-- REQUIRED ACTION --
In the entries that follow, find the line containing "One way to write", then output exactly every line from the first through that one.

-- EXTRACTED MATERIAL --
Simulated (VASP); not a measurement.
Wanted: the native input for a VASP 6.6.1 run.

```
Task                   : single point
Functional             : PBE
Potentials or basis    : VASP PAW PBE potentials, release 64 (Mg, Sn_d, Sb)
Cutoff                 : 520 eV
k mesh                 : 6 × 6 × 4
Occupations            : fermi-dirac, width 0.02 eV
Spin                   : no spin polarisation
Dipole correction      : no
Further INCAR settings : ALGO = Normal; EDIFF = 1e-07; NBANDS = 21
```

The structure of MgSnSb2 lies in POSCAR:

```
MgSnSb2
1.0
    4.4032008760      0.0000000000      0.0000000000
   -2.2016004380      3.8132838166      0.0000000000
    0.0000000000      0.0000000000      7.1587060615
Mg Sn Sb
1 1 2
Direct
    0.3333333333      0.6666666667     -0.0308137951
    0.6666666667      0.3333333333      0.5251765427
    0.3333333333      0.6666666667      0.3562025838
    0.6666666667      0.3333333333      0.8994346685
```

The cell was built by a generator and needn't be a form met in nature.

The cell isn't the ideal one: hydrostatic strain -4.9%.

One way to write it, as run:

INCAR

-- ANSWER AREA --
Simulated (VASP); not a measurement.
Wanted: the native input for a VASP 6.6.1 run.

```
Task                   : single point
Functional             : PBE
Potentials or basis    : VASP PAW PBE potentials, release 64 (Mg, Sn_d, Sb)
Cutoff                 : 520 eV
k mesh                 : 6 × 6 × 4
Occupations            : fermi-dirac, width 0.02 eV
Spin                   : no spin polarisation
Dipole correction      : no
Further INCAR settings : ALGO = Normal; EDIFF = 1e-07; NBANDS = 21
```

The structure of MgSnSb2 lies in POSCAR:

```
MgSnSb2
1.0
    4.4032008760      0.0000000000      0.0000000000
   -2.2016004380      3.8132838166      0.0000000000
    0.0000000000      0.0000000000      7.1587060615
Mg Sn Sb
1 1 2
Direct
    0.3333333333      0.6666666667     -0.0308137951
    0.6666666667      0.3333333333      0.5251765427
    0.3333333333      0.6666666667      0.3562025838
    0.6666666667      0.3333333333      0.8994346685
```

The cell was built by a generator and needn't be a form met in nature.

The cell isn't the ideal one: hydrostatic strain -4.9%.

One way to write it, as run:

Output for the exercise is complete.